#### Supplied entries ####

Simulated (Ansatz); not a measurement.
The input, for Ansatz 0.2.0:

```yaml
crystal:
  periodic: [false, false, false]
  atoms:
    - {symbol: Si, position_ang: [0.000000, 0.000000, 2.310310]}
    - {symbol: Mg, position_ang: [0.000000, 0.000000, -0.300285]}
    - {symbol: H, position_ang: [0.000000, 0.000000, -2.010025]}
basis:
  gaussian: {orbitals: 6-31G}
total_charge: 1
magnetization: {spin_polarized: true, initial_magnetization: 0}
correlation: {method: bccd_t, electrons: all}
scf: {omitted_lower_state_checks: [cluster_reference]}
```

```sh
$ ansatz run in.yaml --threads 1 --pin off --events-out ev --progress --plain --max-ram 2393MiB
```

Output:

####

### [Work request]
Each record above must be transcribed exactly, and none may be skipped.

### [Exercise response]
Simulated (Ansatz); not a measurement.
The input, for Ansatz 0.2.0:

```yaml
crystal:
  periodic: [false, false, false]
  atoms:
    - {symbol: Si, position_ang: [0.000000, 0.000000, 2.310310]}
    - {symbol: Mg, position_ang: [0.000000, 0.000000, -0.300285]}
    - {symbol: H, position_ang: [0.000000, 0.000000, -2.010025]}
basis:
  gaussian: {orbitals: 6-31G}
total_charge: 1
magnetization: {spin_polarized: true, initial_magnetization: 0}
correlation: {method: bccd_t, electrons: all}
scf: {omitted_lower_state_checks: [cluster_reference]}
```

```sh
$ ansatz run in.yaml --threads 1 --pin off --events-out ev --progress --plain --max-ram 2393MiB
```

Output:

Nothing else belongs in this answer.